=== Section Start ===
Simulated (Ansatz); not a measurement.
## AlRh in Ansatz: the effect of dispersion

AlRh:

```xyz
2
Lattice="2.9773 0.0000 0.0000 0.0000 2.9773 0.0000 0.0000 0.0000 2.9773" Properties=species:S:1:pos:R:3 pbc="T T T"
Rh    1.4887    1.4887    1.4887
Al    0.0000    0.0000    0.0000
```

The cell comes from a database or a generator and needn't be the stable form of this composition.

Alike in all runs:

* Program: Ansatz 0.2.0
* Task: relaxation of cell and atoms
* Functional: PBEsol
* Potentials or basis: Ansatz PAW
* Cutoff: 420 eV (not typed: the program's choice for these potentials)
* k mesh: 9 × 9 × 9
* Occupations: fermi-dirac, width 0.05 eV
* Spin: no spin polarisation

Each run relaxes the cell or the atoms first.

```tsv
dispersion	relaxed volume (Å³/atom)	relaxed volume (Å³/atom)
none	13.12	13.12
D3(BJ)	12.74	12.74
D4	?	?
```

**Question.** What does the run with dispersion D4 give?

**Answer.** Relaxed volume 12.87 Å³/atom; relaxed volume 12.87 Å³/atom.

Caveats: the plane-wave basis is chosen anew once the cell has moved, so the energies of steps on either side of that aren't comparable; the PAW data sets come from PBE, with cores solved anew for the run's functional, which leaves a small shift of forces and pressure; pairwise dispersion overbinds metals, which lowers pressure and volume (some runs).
=== Section End ===

Activity —
Retype the listing above without a single difference.

Answer box —
Simulated (Ansatz); not a measurement.
## AlRh in Ansatz: the effect of dispersion

AlRh:

```xyz
2
Lattice="2.9773 0.0000 0.0000 0.0000 2.9773 0.0000 0.0000 0.0000 2.9773" Properties=species:S:1:pos:R:3 pbc="T T T"
Rh    1.4887    1.4887    1.4887
Al    0.0000    0.0000    0.0000
```

The cell comes from a database or a generator and needn't be the stable form of this composition.

Alike in all runs:

* Program: Ansatz 0.2.0
* Task: relaxation of cell and atoms
* Functional: PBEsol
* Potentials or basis: Ansatz PAW
* Cutoff: 420 eV (not typed: the program's choice for these potentials)
* k mesh: 9 × 9 × 9
* Occupations: fermi-dirac, width 0.05 eV
* Spin: no spin polarisation

Each run relaxes the cell or the atoms first.

```tsv
dispersion	relaxed volume (Å³/atom)	relaxed volume (Å³/atom)
none	13.12	13.12
D3(BJ)	12.74	12.74
D4	?	?
```

**Question.** What does the run with dispersion D4 give?

**Answer.** Relaxed volume 12.87 Å³/atom; relaxed volume 12.87 Å³/atom.

Caveats: the plane-wave basis is chosen anew once the cell has moved, so the energies of steps on either side of that aren't comparable; the PAW data sets come from PBE, with cores solved anew for the run's functional, which leaves a small shift of forces and pressure; pairwise dispersion overbinds metals, which lowers pressure and volume (some runs).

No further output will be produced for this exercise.